________________

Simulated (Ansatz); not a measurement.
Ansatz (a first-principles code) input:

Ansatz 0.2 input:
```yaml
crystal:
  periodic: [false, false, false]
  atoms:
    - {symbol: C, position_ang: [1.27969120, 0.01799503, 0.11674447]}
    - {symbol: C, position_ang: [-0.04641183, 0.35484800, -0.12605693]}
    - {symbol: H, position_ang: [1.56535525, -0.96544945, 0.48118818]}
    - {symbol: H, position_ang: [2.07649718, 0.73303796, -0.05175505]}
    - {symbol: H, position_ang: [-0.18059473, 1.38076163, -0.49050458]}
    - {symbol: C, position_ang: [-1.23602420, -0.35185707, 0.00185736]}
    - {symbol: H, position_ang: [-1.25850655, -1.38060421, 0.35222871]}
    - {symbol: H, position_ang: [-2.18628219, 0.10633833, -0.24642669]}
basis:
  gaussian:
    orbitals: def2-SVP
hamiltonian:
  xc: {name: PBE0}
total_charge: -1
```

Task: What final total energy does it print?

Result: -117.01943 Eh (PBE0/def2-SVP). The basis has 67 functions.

________________

== ASSIGNED TASK ==
Here the job is to output the lines from the start of the material through the line with "Task: What final total energy does it print?", inclusive, exactly and with nothing else.

== TASK SOLUTION ==
Simulated (Ansatz); not a measurement.
Ansatz (a first-principles code) input:

Ansatz 0.2 input:
```yaml
crystal:
  periodic: [false, false, false]
  atoms:
    - {symbol: C, position_ang: [1.27969120, 0.01799503, 0.11674447]}
    - {symbol: C, position_ang: [-0.04641183, 0.35484800, -0.12605693]}
    - {symbol: H, position_ang: [1.56535525, -0.96544945, 0.48118818]}
    - {symbol: H, position_ang: [2.07649718, 0.73303796, -0.05175505]}
    - {symbol: H, position_ang: [-0.18059473, 1.38076163, -0.49050458]}
    - {symbol: C, position_ang: [-1.23602420, -0.35185707, 0.00185736]}
    - {symbol: H, position_ang: [-1.25850655, -1.38060421, 0.35222871]}
    - {symbol: H, position_ang: [-2.18628219, 0.10633833, -0.24642669]}
basis:
  gaussian:
    orbitals: def2-SVP
hamiltonian:
  xc: {name: PBE0}
total_charge: -1
```

Task: What final total energy does it print?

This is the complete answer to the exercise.